- REQUIREMENT -
Exactly the lines from the beginning of the material to the line with "Question: What is the molecular formula?" are to be repeated, both ends included.

*** Begin section ***

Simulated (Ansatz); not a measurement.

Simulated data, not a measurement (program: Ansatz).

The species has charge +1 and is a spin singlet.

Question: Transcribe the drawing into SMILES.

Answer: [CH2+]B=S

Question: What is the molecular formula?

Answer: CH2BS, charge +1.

*** End section ***

- RESPONSE -
Simulated (Ansatz); not a measurement.

Simulated data, not a measurement (program: Ansatz).

The species has charge +1 and is a spin singlet.

Question: Transcribe the drawing into SMILES.

Answer: [CH2+]B=S

Question: What is the molecular formula?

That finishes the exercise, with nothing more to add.